→ Assigned task
Exact reproduction required: the lines below from the line with "Mn +4.71 | - |" to the line with "Mn +3.07 | - |", both ends included, and no others.

==== Entries supplied ====

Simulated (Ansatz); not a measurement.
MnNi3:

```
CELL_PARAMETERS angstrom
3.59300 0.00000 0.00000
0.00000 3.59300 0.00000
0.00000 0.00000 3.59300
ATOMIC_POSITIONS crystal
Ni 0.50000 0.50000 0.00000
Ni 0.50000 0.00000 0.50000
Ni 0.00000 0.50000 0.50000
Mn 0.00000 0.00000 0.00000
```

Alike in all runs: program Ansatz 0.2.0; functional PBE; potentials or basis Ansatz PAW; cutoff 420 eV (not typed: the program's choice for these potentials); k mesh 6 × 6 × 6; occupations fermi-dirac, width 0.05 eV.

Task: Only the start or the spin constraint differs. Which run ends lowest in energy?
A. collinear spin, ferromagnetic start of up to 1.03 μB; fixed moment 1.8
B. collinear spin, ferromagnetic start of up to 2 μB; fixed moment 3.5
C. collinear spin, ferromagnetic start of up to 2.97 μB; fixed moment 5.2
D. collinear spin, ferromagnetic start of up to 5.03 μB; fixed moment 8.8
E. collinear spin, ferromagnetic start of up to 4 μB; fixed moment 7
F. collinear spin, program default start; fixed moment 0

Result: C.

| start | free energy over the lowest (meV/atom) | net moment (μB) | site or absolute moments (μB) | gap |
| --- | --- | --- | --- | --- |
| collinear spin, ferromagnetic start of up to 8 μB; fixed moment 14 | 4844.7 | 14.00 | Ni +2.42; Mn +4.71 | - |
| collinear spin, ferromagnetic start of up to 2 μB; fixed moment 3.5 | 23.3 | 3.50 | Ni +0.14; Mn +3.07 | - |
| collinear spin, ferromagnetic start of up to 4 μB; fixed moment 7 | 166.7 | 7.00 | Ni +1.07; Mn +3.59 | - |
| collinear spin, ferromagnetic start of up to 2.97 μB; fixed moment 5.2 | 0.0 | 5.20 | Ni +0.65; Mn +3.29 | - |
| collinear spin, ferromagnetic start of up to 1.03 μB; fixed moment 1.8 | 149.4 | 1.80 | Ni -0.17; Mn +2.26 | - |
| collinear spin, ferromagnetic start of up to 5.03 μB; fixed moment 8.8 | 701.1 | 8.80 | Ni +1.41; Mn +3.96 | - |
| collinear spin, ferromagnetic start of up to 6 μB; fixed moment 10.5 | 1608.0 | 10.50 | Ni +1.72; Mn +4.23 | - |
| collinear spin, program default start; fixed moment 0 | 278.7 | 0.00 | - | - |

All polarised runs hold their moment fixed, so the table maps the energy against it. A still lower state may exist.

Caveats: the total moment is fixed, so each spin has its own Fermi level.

====

→ Response box
| collinear spin, ferromagnetic start of up to 8 μB; fixed moment 14 | 4844.7 | 14.00 | Ni +2.42; Mn +4.71 | - |
| collinear spin, ferromagnetic start of up to 2 μB; fixed moment 3.5 | 23.3 | 3.50 | Ni +0.14; Mn +3.07 | - |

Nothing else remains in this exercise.